## RECORD SET:
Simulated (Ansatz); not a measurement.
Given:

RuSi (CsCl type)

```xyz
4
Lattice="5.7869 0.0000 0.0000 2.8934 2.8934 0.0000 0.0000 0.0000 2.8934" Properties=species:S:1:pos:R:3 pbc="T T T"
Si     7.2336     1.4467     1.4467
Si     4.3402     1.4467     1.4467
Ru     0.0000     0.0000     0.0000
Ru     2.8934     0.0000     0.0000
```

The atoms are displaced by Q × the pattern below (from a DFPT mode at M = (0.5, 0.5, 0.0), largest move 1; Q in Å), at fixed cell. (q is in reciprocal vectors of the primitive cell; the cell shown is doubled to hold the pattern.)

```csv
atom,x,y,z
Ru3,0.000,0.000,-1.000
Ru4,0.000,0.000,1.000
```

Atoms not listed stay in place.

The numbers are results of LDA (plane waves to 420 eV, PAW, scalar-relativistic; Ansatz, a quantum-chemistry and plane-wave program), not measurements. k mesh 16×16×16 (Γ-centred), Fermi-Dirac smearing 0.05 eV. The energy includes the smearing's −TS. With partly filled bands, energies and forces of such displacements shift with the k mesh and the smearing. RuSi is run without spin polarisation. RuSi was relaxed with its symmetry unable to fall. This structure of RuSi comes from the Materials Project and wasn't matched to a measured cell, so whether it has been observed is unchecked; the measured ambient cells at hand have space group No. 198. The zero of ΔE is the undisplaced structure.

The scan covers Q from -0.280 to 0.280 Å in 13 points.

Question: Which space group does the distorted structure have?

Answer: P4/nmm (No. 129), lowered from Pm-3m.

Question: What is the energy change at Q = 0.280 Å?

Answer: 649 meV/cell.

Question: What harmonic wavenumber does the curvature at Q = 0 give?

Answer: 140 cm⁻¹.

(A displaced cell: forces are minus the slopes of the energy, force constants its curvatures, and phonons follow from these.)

## ASSIGNMENT:
What is needed is a word-for-word copy of the records above, from the first line through the line that contains "Answer: 140 cm⁻¹.".

## WRITTEN RESPONSE:
Simulated (Ansatz); not a measurement.
Given:

RuSi (CsCl type)

```xyz
4
Lattice="5.7869 0.0000 0.0000 2.8934 2.8934 0.0000 0.0000 0.0000 2.8934" Properties=species:S:1:pos:R:3 pbc="T T T"
Si     7.2336     1.4467     1.4467
Si     4.3402     1.4467     1.4467
Ru     0.0000     0.0000     0.0000
Ru     2.8934     0.0000     0.0000
```

The atoms are displaced by Q × the pattern below (from a DFPT mode at M = (0.5, 0.5, 0.0), largest move 1; Q in Å), at fixed cell. (q is in reciprocal vectors of the primitive cell; the cell shown is doubled to hold the pattern.)

```csv
atom,x,y,z
Ru3,0.000,0.000,-1.000
Ru4,0.000,0.000,1.000
```

Atoms not listed stay in place.

The numbers are results of LDA (plane waves to 420 eV, PAW, scalar-relativistic; Ansatz, a quantum-chemistry and plane-wave program), not measurements. k mesh 16×16×16 (Γ-centred), Fermi-Dirac smearing 0.05 eV. The energy includes the smearing's −TS. With partly filled bands, energies and forces of such displacements shift with the k mesh and the smearing. RuSi is run without spin polarisation. RuSi was relaxed with its symmetry unable to fall. This structure of RuSi comes from the Materials Project and wasn't matched to a measured cell, so whether it has been observed is unchecked; the measured ambient cells at hand have space group No. 198. The zero of ΔE is the undisplaced structure.

The scan covers Q from -0.280 to 0.280 Å in 13 points.

Question: Which space group does the distorted structure have?

Answer: P4/nmm (No. 129), lowered from Pm-3m.

Question: What is the energy change at Q = 0.280 Å?

Answer: 649 meV/cell.

Question: What harmonic wavenumber does the curvature at Q = 0 give?

Answer: 140 cm⁻¹.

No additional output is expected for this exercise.